# Activity
From the first line to the last, copy the listing below word for word.

# Information provided
--------------------

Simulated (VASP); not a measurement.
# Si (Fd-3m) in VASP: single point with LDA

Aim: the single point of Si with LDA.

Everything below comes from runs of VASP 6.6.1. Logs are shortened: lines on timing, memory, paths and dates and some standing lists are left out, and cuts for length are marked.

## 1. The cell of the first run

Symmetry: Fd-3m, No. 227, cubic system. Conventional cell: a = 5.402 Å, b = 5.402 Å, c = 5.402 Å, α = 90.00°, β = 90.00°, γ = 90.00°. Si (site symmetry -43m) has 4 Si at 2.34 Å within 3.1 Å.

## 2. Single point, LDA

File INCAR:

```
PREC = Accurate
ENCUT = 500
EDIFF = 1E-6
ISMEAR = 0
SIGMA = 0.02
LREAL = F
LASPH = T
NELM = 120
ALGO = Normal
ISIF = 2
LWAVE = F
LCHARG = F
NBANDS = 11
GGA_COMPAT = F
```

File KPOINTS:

--------------------

# Worked solution
Simulated (VASP); not a measurement.
# Si (Fd-3m) in VASP: single point with LDA

Aim: the single point of Si with LDA.

Everything below comes from runs of VASP 6.6.1. Logs are shortened: lines on timing, memory, paths and dates and some standing lists are left out, and cuts for length are marked.

## 1. The cell of the first run

Symmetry: Fd-3m, No. 227, cubic system. Conventional cell: a = 5.402 Å, b = 5.402 Å, c = 5.402 Å, α = 90.00°, β = 90.00°, γ = 90.00°. Si (site symmetry -43m) has 4 Si at 2.34 Å within 3.1 Å.

## 2. Single point, LDA

File INCAR:

```
PREC = Accurate
ENCUT = 500
EDIFF = 1E-6
ISMEAR = 0
SIGMA = 0.02
LREAL = F
LASPH = T
NELM = 120
ALGO = Normal
ISIF = 2
LWAVE = F
LCHARG = F
NBANDS = 11
GGA_COMPAT = F
```

File KPOINTS:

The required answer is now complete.